SUPPLIED DATA
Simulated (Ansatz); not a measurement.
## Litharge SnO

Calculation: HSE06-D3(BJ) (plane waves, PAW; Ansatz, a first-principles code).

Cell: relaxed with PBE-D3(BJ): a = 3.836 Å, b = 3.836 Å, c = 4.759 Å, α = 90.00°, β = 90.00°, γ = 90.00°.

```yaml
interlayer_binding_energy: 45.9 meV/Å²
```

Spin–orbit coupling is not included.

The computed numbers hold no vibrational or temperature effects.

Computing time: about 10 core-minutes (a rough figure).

WORK ITEM
All of the data above needs to be written out exactly.

YOUR RESPONSE
Simulated (Ansatz); not a measurement.
## Litharge SnO

Calculation: HSE06-D3(BJ) (plane waves, PAW; Ansatz, a first-principles code).

Cell: relaxed with PBE-D3(BJ): a = 3.836 Å, b = 3.836 Å, c = 4.759 Å, α = 90.00°, β = 90.00°, γ = 90.00°.

```yaml
interlayer_binding_energy: 45.9 meV/Å²
```

Spin–orbit coupling is not included.

The computed numbers hold no vibrational or temperature effects.

Computing time: about 10 core-minutes (a rough figure).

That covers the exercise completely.